ASSIGNMENT.
Your task is to give the entries back exactly, leaving nothing out.

EXCERPTED RECORDS.
********

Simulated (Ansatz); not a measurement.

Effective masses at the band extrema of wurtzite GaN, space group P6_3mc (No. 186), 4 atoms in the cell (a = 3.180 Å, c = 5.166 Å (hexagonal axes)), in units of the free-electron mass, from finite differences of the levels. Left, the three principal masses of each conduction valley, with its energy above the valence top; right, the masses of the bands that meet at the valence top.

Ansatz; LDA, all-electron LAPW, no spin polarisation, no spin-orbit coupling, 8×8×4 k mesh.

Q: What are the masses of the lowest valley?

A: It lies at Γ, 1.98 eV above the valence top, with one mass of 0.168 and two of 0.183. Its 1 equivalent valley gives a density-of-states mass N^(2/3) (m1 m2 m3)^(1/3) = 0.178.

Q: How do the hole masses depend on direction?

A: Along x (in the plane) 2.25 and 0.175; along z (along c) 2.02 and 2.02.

********

TASK RESULT.
Simulated (Ansatz); not a measurement.

Effective masses at the band extrema of wurtzite GaN, space group P6_3mc (No. 186), 4 atoms in the cell (a = 3.180 Å, c = 5.166 Å (hexagonal axes)), in units of the free-electron mass, from finite differences of the levels. Left, the three principal masses of each conduction valley, with its energy above the valence top; right, the masses of the bands that meet at the valence top.

Ansatz; LDA, all-electron LAPW, no spin polarisation, no spin-orbit coupling, 8×8×4 k mesh.

Q: What are the masses of the lowest valley?

A: It lies at Γ, 1.98 eV above the valence top, with one mass of 0.168 and two of 0.183. Its 1 equivalent valley gives a density-of-states mass N^(2/3) (m1 m2 m3)^(1/3) = 0.178.

Q: How do the hole masses depend on direction?

A: Along x (in the plane) 2.25 and 0.175; along z (along c) 2.02 and 2.02.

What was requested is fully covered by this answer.